▶ _Action item_
Beginning with the opening line, set down each line of the material below exactly, stopping once the line with "This is a report" is done.

•••

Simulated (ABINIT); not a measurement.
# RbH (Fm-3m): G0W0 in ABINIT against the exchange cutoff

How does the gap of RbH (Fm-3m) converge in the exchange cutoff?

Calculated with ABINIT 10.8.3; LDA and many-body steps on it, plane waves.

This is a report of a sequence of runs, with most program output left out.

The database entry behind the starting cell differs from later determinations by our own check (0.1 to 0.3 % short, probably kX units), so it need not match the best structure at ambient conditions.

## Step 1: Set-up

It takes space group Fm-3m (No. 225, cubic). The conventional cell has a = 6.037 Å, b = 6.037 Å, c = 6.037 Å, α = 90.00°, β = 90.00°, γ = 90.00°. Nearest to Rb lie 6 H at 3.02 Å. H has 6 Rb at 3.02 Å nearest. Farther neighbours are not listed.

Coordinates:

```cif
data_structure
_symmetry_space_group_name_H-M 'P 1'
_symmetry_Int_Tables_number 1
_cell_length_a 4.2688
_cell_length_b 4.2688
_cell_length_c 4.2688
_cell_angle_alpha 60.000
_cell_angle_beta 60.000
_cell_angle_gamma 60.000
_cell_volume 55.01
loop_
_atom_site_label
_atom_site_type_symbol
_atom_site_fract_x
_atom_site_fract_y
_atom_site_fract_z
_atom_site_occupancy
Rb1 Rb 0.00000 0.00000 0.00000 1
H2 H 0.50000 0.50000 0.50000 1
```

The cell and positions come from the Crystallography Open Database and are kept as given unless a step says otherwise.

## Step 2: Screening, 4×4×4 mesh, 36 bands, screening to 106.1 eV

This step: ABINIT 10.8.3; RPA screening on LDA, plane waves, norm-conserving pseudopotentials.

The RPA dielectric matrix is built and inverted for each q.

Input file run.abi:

•••

▶ _Answer area_
Simulated (ABINIT); not a measurement.
# RbH (Fm-3m): G0W0 in ABINIT against the exchange cutoff

How does the gap of RbH (Fm-3m) converge in the exchange cutoff?

Calculated with ABINIT 10.8.3; LDA and many-body steps on it, plane waves.

This is a report of a sequence of runs, with most program output left out.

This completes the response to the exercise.